> _WORK ITEM_
Produce the records below again, word for word, but stop after the line that contains "6105 | 63 |".

> _EXTRACTED DATA_
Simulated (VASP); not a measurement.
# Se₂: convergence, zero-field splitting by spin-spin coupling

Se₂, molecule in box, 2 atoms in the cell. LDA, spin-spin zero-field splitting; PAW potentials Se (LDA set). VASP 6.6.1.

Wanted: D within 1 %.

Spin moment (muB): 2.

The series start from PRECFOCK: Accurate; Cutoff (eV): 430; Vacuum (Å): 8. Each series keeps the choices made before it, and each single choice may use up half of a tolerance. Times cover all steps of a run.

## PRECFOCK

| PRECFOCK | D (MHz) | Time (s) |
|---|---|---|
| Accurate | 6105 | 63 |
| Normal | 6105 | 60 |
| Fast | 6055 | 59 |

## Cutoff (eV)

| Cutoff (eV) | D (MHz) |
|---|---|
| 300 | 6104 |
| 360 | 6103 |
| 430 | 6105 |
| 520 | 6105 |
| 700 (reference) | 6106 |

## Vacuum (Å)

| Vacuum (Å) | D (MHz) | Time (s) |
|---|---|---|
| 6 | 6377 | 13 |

> _EXERCISE RESPONSE_
Simulated (VASP); not a measurement.
# Se₂: convergence, zero-field splitting by spin-spin coupling

Se₂, molecule in box, 2 atoms in the cell. LDA, spin-spin zero-field splitting; PAW potentials Se (LDA set). VASP 6.6.1.

Wanted: D within 1 %.

Spin moment (muB): 2.

The series start from PRECFOCK: Accurate; Cutoff (eV): 430; Vacuum (Å): 8. Each series keeps the choices made before it, and each single choice may use up half of a tolerance. Times cover all steps of a run.

## PRECFOCK

| PRECFOCK | D (MHz) | Time (s) |
|---|---|---|
| Accurate | 6105 | 63 |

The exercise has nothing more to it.